- STUDY MATERIAL:
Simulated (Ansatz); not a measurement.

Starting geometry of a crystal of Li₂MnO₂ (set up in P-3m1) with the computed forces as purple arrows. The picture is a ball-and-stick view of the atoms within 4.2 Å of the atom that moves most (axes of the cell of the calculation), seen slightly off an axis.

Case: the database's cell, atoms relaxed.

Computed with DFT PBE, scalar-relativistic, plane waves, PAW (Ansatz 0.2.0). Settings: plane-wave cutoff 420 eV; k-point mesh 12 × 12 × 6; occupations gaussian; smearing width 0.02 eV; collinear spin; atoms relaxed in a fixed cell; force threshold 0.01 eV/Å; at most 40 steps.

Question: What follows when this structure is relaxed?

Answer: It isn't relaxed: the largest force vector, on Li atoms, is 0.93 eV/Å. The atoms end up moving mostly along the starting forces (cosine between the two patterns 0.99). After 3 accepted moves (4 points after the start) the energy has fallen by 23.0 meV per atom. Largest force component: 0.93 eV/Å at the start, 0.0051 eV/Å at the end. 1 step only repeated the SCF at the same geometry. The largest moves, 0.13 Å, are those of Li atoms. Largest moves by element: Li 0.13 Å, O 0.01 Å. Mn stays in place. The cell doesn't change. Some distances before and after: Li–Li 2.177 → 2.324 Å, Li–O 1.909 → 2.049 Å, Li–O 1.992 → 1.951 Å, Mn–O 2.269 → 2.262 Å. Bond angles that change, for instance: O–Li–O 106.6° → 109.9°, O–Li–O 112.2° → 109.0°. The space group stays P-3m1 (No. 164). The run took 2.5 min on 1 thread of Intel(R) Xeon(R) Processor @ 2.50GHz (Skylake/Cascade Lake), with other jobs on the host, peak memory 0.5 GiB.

- BRIEF: Only one stretch is wanted, so please give again exactly the lines from the start of the data through the line containing "Computed with DFT", both ends included.

- EXPECTED ANSWER:
Simulated (Ansatz); not a measurement.

Starting geometry of a crystal of Li₂MnO₂ (set up in P-3m1) with the computed forces as purple arrows. The picture is a ball-and-stick view of the atoms within 4.2 Å of the atom that moves most (axes of the cell of the calculation), seen slightly off an axis.

Case: the database's cell, atoms relaxed.

Computed with DFT PBE, scalar-relativistic, plane waves, PAW (Ansatz 0.2.0). Settings: plane-wave cutoff 420 eV; k-point mesh 12 × 12 × 6; occupations gaussian; smearing width 0.02 eV; collinear spin; atoms relaxed in a fixed cell; force threshold 0.01 eV/Å; at most 40 steps.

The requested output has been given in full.